● Task item: Start with the first line of the data and end with the line that holds "The program refuses"; write out each one exactly.

◆ ◆ ◆ ◆
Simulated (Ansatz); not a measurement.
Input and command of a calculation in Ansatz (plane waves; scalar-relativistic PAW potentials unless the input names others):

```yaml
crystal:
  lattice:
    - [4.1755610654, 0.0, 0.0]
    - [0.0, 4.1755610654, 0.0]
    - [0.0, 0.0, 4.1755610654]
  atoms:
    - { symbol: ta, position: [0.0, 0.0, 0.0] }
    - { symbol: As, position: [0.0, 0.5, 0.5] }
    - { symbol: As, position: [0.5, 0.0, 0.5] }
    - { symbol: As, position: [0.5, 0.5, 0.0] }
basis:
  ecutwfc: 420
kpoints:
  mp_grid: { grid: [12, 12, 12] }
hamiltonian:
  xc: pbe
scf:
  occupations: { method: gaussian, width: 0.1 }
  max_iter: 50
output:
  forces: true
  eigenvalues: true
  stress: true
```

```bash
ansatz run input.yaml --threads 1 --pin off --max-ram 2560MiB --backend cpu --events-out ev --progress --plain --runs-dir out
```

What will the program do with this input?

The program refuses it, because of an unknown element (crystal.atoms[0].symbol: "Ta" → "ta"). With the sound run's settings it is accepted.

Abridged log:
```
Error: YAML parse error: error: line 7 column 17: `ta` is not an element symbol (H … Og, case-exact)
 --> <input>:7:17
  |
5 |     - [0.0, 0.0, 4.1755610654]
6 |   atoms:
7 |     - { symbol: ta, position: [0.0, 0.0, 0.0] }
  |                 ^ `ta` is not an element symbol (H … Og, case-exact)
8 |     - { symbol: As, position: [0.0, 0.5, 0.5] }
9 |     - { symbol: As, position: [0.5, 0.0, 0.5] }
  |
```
◆ ◆ ◆ ◆

● Problem solution:
Simulated (Ansatz); not a measurement.
Input and command of a calculation in Ansatz (plane waves; scalar-relativistic PAW potentials unless the input names others):

```yaml
crystal:
  lattice:
    - [4.1755610654, 0.0, 0.0]
    - [0.0, 4.1755610654, 0.0]
    - [0.0, 0.0, 4.1755610654]
  atoms:
    - { symbol: ta, position: [0.0, 0.0, 0.0] }
    - { symbol: As, position: [0.0, 0.5, 0.5] }
    - { symbol: As, position: [0.5, 0.0, 0.5] }
    - { symbol: As, position: [0.5, 0.5, 0.0] }
basis:
  ecutwfc: 420
kpoints:
  mp_grid: { grid: [12, 12, 12] }
hamiltonian:
  xc: pbe
scf:
  occupations: { method: gaussian, width: 0.1 }
  max_iter: 50
output:
  forces: true
  eigenvalues: true
  stress: true
```

```bash
ansatz run input.yaml --threads 1 --pin off --max-ram 2560MiB --backend cpu --events-out ev --progress --plain --runs-dir out
```

What will the program do with this input?

The program refuses it, because of an unknown element (crystal.atoms[0].symbol: "Ta" → "ta"). With the sound run's settings it is accepted.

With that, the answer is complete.